Copy word for word the lines from the start of the records through the line that contains "(0.619, 0.976, 1.102)", both included.

Start of Supplied records

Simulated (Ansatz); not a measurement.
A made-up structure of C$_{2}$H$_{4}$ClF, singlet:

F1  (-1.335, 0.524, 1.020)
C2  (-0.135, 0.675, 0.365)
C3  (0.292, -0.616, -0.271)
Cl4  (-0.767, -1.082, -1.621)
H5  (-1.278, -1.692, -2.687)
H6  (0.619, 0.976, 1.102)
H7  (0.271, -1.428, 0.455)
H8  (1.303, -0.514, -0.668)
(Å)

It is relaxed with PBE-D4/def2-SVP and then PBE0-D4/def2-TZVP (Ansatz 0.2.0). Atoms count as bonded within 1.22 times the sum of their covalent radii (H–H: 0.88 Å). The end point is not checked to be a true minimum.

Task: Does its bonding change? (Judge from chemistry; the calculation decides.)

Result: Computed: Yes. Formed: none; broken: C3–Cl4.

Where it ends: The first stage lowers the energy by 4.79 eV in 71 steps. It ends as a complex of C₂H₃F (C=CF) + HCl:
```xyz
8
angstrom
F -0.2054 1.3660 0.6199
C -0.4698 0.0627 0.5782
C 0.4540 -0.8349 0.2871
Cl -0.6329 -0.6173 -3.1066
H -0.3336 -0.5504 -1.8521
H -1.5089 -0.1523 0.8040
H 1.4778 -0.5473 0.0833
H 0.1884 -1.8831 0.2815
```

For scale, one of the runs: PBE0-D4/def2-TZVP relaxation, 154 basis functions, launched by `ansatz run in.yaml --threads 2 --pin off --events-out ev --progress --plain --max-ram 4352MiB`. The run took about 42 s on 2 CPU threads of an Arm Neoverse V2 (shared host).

End of Supplied records

> **Task result**
Simulated (Ansatz); not a measurement.
A made-up structure of C$_{2}$H$_{4}$ClF, singlet:

F1  (-1.335, 0.524, 1.020)
C2  (-0.135, 0.675, 0.365)
C3  (0.292, -0.616, -0.271)
Cl4  (-0.767, -1.082, -1.621)
H5  (-1.278, -1.692, -2.687)
H6  (0.619, 0.976, 1.102)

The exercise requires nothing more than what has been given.